== EXTRACTED MATERIAL

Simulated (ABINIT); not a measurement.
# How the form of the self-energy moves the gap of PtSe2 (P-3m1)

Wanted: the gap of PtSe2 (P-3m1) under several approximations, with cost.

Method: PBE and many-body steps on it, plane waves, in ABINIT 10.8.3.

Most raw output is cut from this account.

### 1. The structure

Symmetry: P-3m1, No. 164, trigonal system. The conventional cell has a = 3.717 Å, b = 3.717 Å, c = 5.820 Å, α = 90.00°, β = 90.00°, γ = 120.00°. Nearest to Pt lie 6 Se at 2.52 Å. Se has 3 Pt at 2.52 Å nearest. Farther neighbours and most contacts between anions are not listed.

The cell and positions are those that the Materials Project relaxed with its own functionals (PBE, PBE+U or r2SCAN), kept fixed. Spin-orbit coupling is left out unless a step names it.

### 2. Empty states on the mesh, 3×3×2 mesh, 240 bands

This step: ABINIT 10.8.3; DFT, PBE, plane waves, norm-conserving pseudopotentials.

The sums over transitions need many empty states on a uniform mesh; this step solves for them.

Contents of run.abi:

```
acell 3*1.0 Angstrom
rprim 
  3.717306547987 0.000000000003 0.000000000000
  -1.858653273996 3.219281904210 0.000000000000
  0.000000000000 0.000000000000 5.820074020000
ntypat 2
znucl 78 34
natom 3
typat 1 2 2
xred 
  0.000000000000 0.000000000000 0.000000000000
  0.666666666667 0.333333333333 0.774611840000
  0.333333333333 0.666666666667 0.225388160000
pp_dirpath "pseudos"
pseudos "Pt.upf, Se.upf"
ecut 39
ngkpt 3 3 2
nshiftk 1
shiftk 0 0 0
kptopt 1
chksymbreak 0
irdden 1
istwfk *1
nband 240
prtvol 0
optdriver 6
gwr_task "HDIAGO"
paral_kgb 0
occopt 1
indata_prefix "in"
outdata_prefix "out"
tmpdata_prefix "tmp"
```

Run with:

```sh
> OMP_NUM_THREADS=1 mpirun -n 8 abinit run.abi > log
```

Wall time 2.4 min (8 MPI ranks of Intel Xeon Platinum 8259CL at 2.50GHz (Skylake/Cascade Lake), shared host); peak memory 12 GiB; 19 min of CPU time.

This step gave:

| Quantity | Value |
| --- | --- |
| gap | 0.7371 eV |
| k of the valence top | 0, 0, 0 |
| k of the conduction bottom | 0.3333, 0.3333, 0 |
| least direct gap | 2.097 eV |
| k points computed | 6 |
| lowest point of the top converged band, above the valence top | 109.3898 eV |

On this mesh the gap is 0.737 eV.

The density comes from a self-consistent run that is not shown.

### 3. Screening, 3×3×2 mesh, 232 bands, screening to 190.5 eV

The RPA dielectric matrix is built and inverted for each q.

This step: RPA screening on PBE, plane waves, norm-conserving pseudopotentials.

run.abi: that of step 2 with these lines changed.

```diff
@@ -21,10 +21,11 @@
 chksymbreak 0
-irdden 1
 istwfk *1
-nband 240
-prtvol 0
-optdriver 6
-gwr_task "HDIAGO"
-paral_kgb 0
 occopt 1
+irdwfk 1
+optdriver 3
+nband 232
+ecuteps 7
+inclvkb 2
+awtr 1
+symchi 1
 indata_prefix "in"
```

====

Copy the material above word for word, taking the first line, the line containing "Most raw output is cut from this account.", and every line between them, and nothing else.

## EXERCISE RESPONSE
Simulated (ABINIT); not a measurement.
# How the form of the self-energy moves the gap of PtSe2 (P-3m1)

Wanted: the gap of PtSe2 (P-3m1) under several approximations, with cost.

Method: PBE and many-body steps on it, plane waves, in ABINIT 10.8.3.

Most raw output is cut from this account.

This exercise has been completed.